Segment Open

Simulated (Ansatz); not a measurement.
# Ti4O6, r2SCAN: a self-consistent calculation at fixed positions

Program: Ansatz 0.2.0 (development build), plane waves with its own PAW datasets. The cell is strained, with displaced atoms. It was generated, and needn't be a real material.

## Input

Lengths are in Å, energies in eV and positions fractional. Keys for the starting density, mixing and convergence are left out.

Segment Closed

* [Brief] All of the material needs to be reproduced exactly as it reads.

* [Task solution]
Simulated (Ansatz); not a measurement.
# Ti4O6, r2SCAN: a self-consistent calculation at fixed positions

Program: Ansatz 0.2.0 (development build), plane waves with its own PAW datasets. The cell is strained, with displaced atoms. It was generated, and needn't be a real material.

## Input

Lengths are in Å, energies in eV and positions fractional. Keys for the starting density, mixing and convergence are left out.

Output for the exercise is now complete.